_Task item_
Give back the listing word for word, from top to bottom.

_Records provided_
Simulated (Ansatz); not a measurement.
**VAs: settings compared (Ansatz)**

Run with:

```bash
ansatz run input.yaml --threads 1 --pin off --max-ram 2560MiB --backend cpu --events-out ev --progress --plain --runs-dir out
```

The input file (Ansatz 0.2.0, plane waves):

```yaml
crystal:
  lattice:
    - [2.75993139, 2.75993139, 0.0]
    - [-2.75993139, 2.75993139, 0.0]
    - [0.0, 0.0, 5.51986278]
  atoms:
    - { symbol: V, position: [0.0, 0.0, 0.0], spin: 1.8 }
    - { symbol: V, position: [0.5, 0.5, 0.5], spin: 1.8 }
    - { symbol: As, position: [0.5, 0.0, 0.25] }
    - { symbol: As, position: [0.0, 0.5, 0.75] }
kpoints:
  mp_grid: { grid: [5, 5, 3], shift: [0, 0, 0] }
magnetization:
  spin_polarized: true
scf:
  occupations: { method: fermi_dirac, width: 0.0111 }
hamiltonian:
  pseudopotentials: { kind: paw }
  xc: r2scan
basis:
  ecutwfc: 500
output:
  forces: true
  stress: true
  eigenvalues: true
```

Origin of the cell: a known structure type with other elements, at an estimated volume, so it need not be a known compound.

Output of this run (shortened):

_Exercise result_
Simulated (Ansatz); not a measurement.
**VAs: settings compared (Ansatz)**

Run with:

```bash
ansatz run input.yaml --threads 1 --pin off --max-ram 2560MiB --backend cpu --events-out ev --progress --plain --runs-dir out
```

The input file (Ansatz 0.2.0, plane waves):

```yaml
crystal:
  lattice:
    - [2.75993139, 2.75993139, 0.0]
    - [-2.75993139, 2.75993139, 0.0]
    - [0.0, 0.0, 5.51986278]
  atoms:
    - { symbol: V, position: [0.0, 0.0, 0.0], spin: 1.8 }
    - { symbol: V, position: [0.5, 0.5, 0.5], spin: 1.8 }
    - { symbol: As, position: [0.5, 0.0, 0.25] }
    - { symbol: As, position: [0.0, 0.5, 0.75] }
kpoints:
  mp_grid: { grid: [5, 5, 3], shift: [0, 0, 0] }
magnetization:
  spin_polarized: true
scf:
  occupations: { method: fermi_dirac, width: 0.0111 }
hamiltonian:
  pseudopotentials: { kind: paw }
  xc: r2scan
basis:
  ecutwfc: 500
output:
  forces: true
  stress: true
  eigenvalues: true
```

Origin of the cell: a known structure type with other elements, at an estimated volume, so it need not be a known compound.

Output of this run (shortened):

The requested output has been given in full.